- **WORK ITEM**: Exactly as written, output each of the entries below.

- **EXERCISE DATA**:
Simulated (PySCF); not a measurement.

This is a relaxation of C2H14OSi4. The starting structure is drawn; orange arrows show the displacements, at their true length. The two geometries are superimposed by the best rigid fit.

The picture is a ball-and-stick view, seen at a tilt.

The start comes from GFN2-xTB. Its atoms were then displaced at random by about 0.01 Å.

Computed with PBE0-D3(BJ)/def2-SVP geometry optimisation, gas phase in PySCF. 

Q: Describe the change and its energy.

- **WRITTEN SOLUTION**:
Simulated (PySCF); not a measurement.

This is a relaxation of C2H14OSi4. The starting structure is drawn; orange arrows show the displacements, at their true length. The two geometries are superimposed by the best rigid fit.

The picture is a ball-and-stick view, seen at a tilt.

The start comes from GFN2-xTB. Its atoms were then displaced at random by about 0.01 Å.

Computed with PBE0-D3(BJ)/def2-SVP geometry optimisation, gas phase in PySCF. 

Q: Describe the change and its energy.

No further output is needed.